__Work order__. From the first line of the entries below to the line with "Functional | PBEsol |", give each line again exactly.

=== Section Start ===
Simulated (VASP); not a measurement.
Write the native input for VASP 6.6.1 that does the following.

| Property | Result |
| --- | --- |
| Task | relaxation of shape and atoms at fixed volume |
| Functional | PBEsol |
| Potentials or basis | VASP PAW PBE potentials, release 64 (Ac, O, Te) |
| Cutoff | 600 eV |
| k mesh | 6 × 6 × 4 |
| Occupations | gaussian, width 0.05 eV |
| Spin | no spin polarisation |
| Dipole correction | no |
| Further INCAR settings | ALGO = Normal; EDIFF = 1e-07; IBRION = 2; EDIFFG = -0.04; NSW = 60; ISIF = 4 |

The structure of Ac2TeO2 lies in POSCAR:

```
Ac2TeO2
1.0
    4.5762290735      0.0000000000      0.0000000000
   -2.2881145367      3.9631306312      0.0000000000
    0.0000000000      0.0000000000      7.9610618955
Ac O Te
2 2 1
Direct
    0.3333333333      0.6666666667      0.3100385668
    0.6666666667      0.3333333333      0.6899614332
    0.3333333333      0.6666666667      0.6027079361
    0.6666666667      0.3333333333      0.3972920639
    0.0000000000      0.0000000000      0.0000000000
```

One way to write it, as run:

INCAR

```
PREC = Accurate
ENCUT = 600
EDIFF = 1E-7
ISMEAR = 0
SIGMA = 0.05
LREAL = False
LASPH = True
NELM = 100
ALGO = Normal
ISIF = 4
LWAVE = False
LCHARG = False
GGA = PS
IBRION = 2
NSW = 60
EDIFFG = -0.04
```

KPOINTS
=== Section End ===

__Answer area__.
Simulated (VASP); not a measurement.
Write the native input for VASP 6.6.1 that does the following.

| Property | Result |
| --- | --- |
| Task | relaxation of shape and atoms at fixed volume |
| Functional | PBEsol |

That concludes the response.